^^^^
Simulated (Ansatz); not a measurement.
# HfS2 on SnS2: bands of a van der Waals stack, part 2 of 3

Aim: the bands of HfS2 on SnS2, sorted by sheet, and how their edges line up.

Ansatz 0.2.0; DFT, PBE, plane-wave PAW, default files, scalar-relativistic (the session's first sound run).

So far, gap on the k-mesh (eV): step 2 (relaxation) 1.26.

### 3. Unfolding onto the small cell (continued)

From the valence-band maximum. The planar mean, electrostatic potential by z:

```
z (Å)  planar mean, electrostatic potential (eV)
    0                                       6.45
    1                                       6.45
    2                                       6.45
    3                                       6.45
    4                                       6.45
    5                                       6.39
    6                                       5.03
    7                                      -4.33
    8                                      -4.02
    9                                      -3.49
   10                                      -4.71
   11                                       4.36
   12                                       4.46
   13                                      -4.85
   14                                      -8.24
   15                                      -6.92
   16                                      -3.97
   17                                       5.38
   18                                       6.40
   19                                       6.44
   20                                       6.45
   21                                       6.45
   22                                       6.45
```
^^^^

Exercise: Among the lines above, repeat exactly those from the line with "# HfS2 on SnS2: bands" to the line with "Ansatz 0.2.0; DFT, PBE, plane-wave", counting both ends.

Written solution:
# HfS2 on SnS2: bands of a van der Waals stack, part 2 of 3

Aim: the bands of HfS2 on SnS2, sorted by sheet, and how their edges line up.

Ansatz 0.2.0; DFT, PBE, plane-wave PAW, default files, scalar-relativistic (the session's first sound run).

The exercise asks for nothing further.